- **GIVEN INFORMATION**

================================

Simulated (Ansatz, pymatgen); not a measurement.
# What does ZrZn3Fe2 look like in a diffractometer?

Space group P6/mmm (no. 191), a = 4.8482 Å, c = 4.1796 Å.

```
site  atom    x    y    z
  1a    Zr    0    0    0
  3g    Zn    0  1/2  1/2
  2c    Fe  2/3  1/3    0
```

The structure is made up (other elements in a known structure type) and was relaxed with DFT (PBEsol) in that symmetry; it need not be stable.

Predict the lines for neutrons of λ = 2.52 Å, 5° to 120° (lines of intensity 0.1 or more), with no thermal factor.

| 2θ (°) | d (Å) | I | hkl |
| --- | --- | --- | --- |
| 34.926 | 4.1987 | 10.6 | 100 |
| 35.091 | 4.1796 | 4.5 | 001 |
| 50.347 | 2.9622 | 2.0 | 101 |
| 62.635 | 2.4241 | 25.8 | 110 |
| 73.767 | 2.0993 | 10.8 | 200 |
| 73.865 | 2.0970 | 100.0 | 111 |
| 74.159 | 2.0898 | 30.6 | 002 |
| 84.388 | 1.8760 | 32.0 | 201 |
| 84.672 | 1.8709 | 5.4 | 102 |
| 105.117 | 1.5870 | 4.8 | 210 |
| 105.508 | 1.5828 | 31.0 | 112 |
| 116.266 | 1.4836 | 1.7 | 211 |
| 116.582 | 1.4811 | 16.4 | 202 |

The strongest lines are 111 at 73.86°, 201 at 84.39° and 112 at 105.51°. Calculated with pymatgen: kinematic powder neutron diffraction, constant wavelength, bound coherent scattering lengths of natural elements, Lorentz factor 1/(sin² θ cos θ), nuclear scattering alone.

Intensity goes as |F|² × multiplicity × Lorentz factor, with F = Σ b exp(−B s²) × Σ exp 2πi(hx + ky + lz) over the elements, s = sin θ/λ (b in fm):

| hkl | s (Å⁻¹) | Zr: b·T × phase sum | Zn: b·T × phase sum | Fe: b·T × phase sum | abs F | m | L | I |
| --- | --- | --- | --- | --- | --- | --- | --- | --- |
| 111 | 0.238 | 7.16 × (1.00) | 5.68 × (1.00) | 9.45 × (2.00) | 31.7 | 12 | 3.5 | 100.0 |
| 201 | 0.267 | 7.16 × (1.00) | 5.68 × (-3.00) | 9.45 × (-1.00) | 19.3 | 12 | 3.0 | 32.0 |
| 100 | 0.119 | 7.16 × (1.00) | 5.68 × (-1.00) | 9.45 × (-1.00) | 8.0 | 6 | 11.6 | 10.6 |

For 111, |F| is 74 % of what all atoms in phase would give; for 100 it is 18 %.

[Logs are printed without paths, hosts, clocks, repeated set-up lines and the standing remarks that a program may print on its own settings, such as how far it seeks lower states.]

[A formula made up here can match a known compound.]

================================

- **EXERCISE**
Starting at the first line of the records above, please copy each line exactly until you reach the line containing "10.8 | 200 |". Include that line and stop there.

- **EXERCISE RESPONSE**
Simulated (Ansatz, pymatgen); not a measurement.
# What does ZrZn3Fe2 look like in a diffractometer?

Space group P6/mmm (no. 191), a = 4.8482 Å, c = 4.1796 Å.

```
site  atom    x    y    z
  1a    Zr    0    0    0
  3g    Zn    0  1/2  1/2
  2c    Fe  2/3  1/3    0
```

The structure is made up (other elements in a known structure type) and was relaxed with DFT (PBEsol) in that symmetry; it need not be stable.

Predict the lines for neutrons of λ = 2.52 Å, 5° to 120° (lines of intensity 0.1 or more), with no thermal factor.

| 2θ (°) | d (Å) | I | hkl |
| --- | --- | --- | --- |
| 34.926 | 4.1987 | 10.6 | 100 |
| 35.091 | 4.1796 | 4.5 | 001 |
| 50.347 | 2.9622 | 2.0 | 101 |
| 62.635 | 2.4241 | 25.8 | 110 |
| 73.767 | 2.0993 | 10.8 | 200 |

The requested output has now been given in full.